● ● ● ●

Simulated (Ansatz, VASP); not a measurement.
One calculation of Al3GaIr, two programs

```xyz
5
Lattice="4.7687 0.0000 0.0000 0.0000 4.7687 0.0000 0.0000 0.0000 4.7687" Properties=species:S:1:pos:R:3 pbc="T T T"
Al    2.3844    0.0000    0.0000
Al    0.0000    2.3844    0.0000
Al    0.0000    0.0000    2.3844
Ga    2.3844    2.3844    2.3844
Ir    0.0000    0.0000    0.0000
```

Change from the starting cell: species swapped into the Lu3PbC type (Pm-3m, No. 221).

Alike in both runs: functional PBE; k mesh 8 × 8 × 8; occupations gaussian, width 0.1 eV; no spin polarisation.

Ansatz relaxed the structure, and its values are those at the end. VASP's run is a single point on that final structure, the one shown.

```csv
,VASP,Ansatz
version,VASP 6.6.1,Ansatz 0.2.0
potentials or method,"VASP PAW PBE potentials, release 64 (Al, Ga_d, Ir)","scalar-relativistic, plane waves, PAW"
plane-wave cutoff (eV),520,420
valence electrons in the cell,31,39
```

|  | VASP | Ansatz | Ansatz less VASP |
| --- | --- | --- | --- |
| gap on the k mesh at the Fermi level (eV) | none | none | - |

● ● ● ●

◆ Work task
An exact copy of every line above is needed.

◆ Task output
Simulated (Ansatz, VASP); not a measurement.
One calculation of Al3GaIr, two programs

```xyz
5
Lattice="4.7687 0.0000 0.0000 0.0000 4.7687 0.0000 0.0000 0.0000 4.7687" Properties=species:S:1:pos:R:3 pbc="T T T"
Al    2.3844    0.0000    0.0000
Al    0.0000    2.3844    0.0000
Al    0.0000    0.0000    2.3844
Ga    2.3844    2.3844    2.3844
Ir    0.0000    0.0000    0.0000
```

Change from the starting cell: species swapped into the Lu3PbC type (Pm-3m, No. 221).

Alike in both runs: functional PBE; k mesh 8 × 8 × 8; occupations gaussian, width 0.1 eV; no spin polarisation.

Ansatz relaxed the structure, and its values are those at the end. VASP's run is a single point on that final structure, the one shown.

```csv
,VASP,Ansatz
version,VASP 6.6.1,Ansatz 0.2.0
potentials or method,"VASP PAW PBE potentials, release 64 (Al, Ga_d, Ir)","scalar-relativistic, plane waves, PAW"
plane-wave cutoff (eV),520,420
valence electrons in the cell,31,39
```

|  | VASP | Ansatz | Ansatz less VASP |
| --- | --- | --- | --- |
| gap on the k mesh at the Fermi level (eV) | none | none | - |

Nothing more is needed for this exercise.